[Dataset]:
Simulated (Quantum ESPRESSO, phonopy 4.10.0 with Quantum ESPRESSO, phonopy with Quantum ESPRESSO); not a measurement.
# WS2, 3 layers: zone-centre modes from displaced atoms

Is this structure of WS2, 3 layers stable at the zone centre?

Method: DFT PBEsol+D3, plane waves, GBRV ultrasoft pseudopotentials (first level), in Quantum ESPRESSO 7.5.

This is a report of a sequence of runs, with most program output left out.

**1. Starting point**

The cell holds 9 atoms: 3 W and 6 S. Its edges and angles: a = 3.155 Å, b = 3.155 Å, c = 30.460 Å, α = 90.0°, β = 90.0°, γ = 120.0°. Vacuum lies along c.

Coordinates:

[Work item]:
Write out the material once more so that every line matches exactly.

[Solution]:
Simulated (Quantum ESPRESSO, phonopy 4.10.0 with Quantum ESPRESSO, phonopy with Quantum ESPRESSO); not a measurement.
# WS2, 3 layers: zone-centre modes from displaced atoms

Is this structure of WS2, 3 layers stable at the zone centre?

Method: DFT PBEsol+D3, plane waves, GBRV ultrasoft pseudopotentials (first level), in Quantum ESPRESSO 7.5.

This is a report of a sequence of runs, with most program output left out.

**1. Starting point**

The cell holds 9 atoms: 3 W and 6 S. Its edges and angles: a = 3.155 Å, b = 3.155 Å, c = 30.460 Å, α = 90.0°, β = 90.0°, γ = 120.0°. Vacuum lies along c.

Coordinates:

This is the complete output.